◆ **WORK ITEM**
Your response should consist of the data that follows, repeated in full without alteration.

◆ **DATA SUPPLIED**
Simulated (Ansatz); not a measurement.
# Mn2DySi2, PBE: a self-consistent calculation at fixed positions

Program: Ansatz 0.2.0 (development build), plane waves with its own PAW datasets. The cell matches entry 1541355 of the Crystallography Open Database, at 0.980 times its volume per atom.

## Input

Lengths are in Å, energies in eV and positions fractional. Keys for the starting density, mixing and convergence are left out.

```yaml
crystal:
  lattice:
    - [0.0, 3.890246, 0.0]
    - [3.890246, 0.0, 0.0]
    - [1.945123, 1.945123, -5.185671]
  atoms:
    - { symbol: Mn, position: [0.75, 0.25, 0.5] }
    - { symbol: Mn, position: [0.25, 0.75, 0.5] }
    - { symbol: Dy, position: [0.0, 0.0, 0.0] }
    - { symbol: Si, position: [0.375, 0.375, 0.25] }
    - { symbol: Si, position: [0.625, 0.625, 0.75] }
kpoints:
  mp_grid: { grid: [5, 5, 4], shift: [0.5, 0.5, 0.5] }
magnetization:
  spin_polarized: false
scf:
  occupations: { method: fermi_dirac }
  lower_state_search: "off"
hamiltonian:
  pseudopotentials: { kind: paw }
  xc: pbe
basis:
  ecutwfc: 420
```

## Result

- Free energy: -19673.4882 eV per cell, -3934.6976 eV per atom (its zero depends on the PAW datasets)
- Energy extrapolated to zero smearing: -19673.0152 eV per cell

◆ **WORKED SOLUTION**
Simulated (Ansatz); not a measurement.
# Mn2DySi2, PBE: a self-consistent calculation at fixed positions

Program: Ansatz 0.2.0 (development build), plane waves with its own PAW datasets. The cell matches entry 1541355 of the Crystallography Open Database, at 0.980 times its volume per atom.

## Input

Lengths are in Å, energies in eV and positions fractional. Keys for the starting density, mixing and convergence are left out.

```yaml
crystal:
  lattice:
    - [0.0, 3.890246, 0.0]
    - [3.890246, 0.0, 0.0]
    - [1.945123, 1.945123, -5.185671]
  atoms:
    - { symbol: Mn, position: [0.75, 0.25, 0.5] }
    - { symbol: Mn, position: [0.25, 0.75, 0.5] }
    - { symbol: Dy, position: [0.0, 0.0, 0.0] }
    - { symbol: Si, position: [0.375, 0.375, 0.25] }
    - { symbol: Si, position: [0.625, 0.625, 0.75] }
kpoints:
  mp_grid: { grid: [5, 5, 4], shift: [0.5, 0.5, 0.5] }
magnetization:
  spin_polarized: false
scf:
  occupations: { method: fermi_dirac }
  lower_state_search: "off"
hamiltonian:
  pseudopotentials: { kind: paw }
  xc: pbe
basis:
  ecutwfc: 420
```

## Result

- Free energy: -19673.4882 eV per cell, -3934.6976 eV per atom (its zero depends on the PAW datasets)
- Energy extrapolated to zero smearing: -19673.0152 eV per cell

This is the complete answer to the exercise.